*** Opening of Excerpted records ***

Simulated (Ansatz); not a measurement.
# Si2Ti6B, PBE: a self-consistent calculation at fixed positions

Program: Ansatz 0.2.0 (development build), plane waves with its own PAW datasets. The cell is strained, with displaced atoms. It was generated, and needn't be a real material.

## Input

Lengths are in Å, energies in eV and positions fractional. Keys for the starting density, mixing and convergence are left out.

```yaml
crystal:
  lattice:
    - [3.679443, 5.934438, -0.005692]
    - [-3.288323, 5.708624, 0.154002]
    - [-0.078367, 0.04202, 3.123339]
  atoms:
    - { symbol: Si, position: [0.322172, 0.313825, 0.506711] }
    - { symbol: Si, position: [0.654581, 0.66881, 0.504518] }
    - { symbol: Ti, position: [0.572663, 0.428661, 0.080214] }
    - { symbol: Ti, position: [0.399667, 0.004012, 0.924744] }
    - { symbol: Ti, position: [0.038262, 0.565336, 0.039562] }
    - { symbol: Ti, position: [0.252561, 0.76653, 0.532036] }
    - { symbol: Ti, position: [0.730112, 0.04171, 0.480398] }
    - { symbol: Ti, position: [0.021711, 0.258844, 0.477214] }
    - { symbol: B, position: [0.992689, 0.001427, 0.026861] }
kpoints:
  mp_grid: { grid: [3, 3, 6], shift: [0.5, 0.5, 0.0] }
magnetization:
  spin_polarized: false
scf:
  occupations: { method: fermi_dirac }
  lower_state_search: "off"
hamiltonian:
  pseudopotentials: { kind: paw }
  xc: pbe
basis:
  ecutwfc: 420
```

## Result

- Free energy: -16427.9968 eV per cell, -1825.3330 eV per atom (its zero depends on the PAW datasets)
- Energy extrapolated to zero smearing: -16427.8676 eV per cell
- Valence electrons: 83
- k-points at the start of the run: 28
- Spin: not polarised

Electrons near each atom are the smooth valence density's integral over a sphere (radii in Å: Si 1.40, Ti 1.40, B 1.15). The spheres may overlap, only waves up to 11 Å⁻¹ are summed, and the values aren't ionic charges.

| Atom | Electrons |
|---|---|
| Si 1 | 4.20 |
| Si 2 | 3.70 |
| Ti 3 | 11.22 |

*** Close of Excerpted records ***

▶ **Assignment**: Give an exact copy of the lines above from the line with "Program: Ansatz 0.2.0" up to and including the line with "- Spin: not polarised", and leave everything else out.

▶ **Task response**:
Program: Ansatz 0.2.0 (development build), plane waves with its own PAW datasets. The cell is strained, with displaced atoms. It was generated, and needn't be a real material.

## Input

Lengths are in Å, energies in eV and positions fractional. Keys for the starting density, mixing and convergence are left out.

```yaml
crystal:
  lattice:
    - [3.679443, 5.934438, -0.005692]
    - [-3.288323, 5.708624, 0.154002]
    - [-0.078367, 0.04202, 3.123339]
  atoms:
    - { symbol: Si, position: [0.322172, 0.313825, 0.506711] }
    - { symbol: Si, position: [0.654581, 0.66881, 0.504518] }
    - { symbol: Ti, position: [0.572663, 0.428661, 0.080214] }
    - { symbol: Ti, position: [0.399667, 0.004012, 0.924744] }
    - { symbol: Ti, position: [0.038262, 0.565336, 0.039562] }
    - { symbol: Ti, position: [0.252561, 0.76653, 0.532036] }
    - { symbol: Ti, position: [0.730112, 0.04171, 0.480398] }
    - { symbol: Ti, position: [0.021711, 0.258844, 0.477214] }
    - { symbol: B, position: [0.992689, 0.001427, 0.026861] }
kpoints:
  mp_grid: { grid: [3, 3, 6], shift: [0.5, 0.5, 0.0] }
magnetization:
  spin_polarized: false
scf:
  occupations: { method: fermi_dirac }
  lower_state_search: "off"
hamiltonian:
  pseudopotentials: { kind: paw }
  xc: pbe
basis:
  ecutwfc: 420
```

## Result

- Free energy: -16427.9968 eV per cell, -1825.3330 eV per atom (its zero depends on the PAW datasets)
- Energy extrapolated to zero smearing: -16427.8676 eV per cell
- Valence electrons: 83
- k-points at the start of the run: 28
- Spin: not polarised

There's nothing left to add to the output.